» **Assigned task**
Set down every record exactly as it appears.

※ ※ ※

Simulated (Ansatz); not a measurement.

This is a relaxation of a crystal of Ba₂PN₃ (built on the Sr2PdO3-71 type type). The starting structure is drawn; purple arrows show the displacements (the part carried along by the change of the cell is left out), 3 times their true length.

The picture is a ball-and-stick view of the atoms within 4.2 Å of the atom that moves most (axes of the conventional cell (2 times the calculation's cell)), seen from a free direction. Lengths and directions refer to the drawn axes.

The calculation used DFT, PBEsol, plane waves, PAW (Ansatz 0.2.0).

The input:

※ ※ ※

» **Exercise output**
Simulated (Ansatz); not a measurement.

This is a relaxation of a crystal of Ba₂PN₃ (built on the Sr2PdO3-71 type type). The starting structure is drawn; purple arrows show the displacements (the part carried along by the change of the cell is left out), 3 times their true length.

The picture is a ball-and-stick view of the atoms within 4.2 Å of the atom that moves most (axes of the conventional cell (2 times the calculation's cell)), seen from a free direction. Lengths and directions refer to the drawn axes.

The calculation used DFT, PBEsol, plane waves, PAW (Ansatz 0.2.0).

The input:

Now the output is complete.